Work item
Reproduce precisely the lines between the start of the data below and the line with "Give the Zener", both included.

Given information
[Start of Attachment]
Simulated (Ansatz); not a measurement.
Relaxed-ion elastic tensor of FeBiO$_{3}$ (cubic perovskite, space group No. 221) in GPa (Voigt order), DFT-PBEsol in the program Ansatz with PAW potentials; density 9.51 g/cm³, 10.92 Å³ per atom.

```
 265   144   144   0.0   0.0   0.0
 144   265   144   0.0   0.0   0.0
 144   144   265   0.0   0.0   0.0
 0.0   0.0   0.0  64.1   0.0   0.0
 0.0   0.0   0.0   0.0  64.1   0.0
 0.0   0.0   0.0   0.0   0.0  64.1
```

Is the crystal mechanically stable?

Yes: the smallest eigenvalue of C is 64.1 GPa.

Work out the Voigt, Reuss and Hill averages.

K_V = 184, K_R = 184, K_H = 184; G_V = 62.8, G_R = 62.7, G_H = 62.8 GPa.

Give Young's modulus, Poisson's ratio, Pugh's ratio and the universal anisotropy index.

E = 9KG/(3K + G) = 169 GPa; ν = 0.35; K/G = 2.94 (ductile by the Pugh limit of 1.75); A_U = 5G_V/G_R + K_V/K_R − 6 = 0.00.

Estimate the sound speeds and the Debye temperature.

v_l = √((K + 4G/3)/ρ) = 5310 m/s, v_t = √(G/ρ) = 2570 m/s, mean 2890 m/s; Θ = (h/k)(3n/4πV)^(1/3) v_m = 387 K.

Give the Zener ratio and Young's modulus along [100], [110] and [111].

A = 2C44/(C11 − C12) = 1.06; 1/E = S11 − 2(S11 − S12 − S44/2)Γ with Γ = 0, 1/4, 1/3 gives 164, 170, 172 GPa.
[End of Attachment]

Response
Simulated (Ansatz); not a measurement.
Relaxed-ion elastic tensor of FeBiO$_{3}$ (cubic perovskite, space group No. 221) in GPa (Voigt order), DFT-PBEsol in the program Ansatz with PAW potentials; density 9.51 g/cm³, 10.92 Å³ per atom.

```
 265   144   144   0.0   0.0   0.0
 144   265   144   0.0   0.0   0.0
 144   144   265   0.0   0.0   0.0
 0.0   0.0   0.0  64.1   0.0   0.0
 0.0   0.0   0.0   0.0  64.1   0.0
 0.0   0.0   0.0   0.0   0.0  64.1
```

Is the crystal mechanically stable?

Yes: the smallest eigenvalue of C is 64.1 GPa.

Work out the Voigt, Reuss and Hill averages.

K_V = 184, K_R = 184, K_H = 184; G_V = 62.8, G_R = 62.7, G_H = 62.8 GPa.

Give Young's modulus, Poisson's ratio, Pugh's ratio and the universal anisotropy index.

E = 9KG/(3K + G) = 169 GPa; ν = 0.35; K/G = 2.94 (ductile by the Pugh limit of 1.75); A_U = 5G_V/G_R + K_V/K_R − 6 = 0.00.

Estimate the sound speeds and the Debye temperature.

v_l = √((K + 4G/3)/ρ) = 5310 m/s, v_t = √(G/ρ) = 2570 m/s, mean 2890 m/s; Θ = (h/k)(3n/4πV)^(1/3) v_m = 387 K.

Give the Zener ratio and Young's modulus along [100], [110] and [111].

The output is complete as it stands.